◆ **Assignment**:
The data should be printed in full, character for character.

◆ **Entries provided**:
%%

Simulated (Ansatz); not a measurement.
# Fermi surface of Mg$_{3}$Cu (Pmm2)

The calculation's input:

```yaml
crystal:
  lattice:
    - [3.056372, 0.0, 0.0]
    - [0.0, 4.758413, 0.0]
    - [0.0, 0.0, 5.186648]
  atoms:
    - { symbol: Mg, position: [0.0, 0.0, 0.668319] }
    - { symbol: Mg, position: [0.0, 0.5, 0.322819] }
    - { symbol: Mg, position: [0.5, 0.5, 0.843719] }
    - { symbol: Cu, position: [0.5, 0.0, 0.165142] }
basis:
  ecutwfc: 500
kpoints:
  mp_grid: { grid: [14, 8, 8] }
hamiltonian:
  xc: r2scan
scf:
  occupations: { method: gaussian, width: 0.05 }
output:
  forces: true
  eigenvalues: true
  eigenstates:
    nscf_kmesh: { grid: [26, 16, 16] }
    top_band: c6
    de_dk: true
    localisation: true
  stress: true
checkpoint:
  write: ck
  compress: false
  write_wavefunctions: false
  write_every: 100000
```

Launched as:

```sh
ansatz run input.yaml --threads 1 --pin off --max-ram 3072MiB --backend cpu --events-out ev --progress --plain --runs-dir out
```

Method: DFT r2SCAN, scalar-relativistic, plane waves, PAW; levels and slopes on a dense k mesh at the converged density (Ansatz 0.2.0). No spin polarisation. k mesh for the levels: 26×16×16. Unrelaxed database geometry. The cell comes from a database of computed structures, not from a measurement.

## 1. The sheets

%%

◆ **Your solution**:
Simulated (Ansatz); not a measurement.
# Fermi surface of Mg$_{3}$Cu (Pmm2)

The calculation's input:

```yaml
crystal:
  lattice:
    - [3.056372, 0.0, 0.0]
    - [0.0, 4.758413, 0.0]
    - [0.0, 0.0, 5.186648]
  atoms:
    - { symbol: Mg, position: [0.0, 0.0, 0.668319] }
    - { symbol: Mg, position: [0.0, 0.5, 0.322819] }
    - { symbol: Mg, position: [0.5, 0.5, 0.843719] }
    - { symbol: Cu, position: [0.5, 0.0, 0.165142] }
basis:
  ecutwfc: 500
kpoints:
  mp_grid: { grid: [14, 8, 8] }
hamiltonian:
  xc: r2scan
scf:
  occupations: { method: gaussian, width: 0.05 }
output:
  forces: true
  eigenvalues: true
  eigenstates:
    nscf_kmesh: { grid: [26, 16, 16] }
    top_band: c6
    de_dk: true
    localisation: true
  stress: true
checkpoint:
  write: ck
  compress: false
  write_wavefunctions: false
  write_every: 100000
```

Launched as:

```sh
ansatz run input.yaml --threads 1 --pin off --max-ram 3072MiB --backend cpu --events-out ev --progress --plain --runs-dir out
```

Method: DFT r2SCAN, scalar-relativistic, plane waves, PAW; levels and slopes on a dense k mesh at the converged density (Ansatz 0.2.0). No spin polarisation. k mesh for the levels: 26×16×16. Unrelaxed database geometry. The cell comes from a database of computed structures, not from a measurement.

## 1. The sheets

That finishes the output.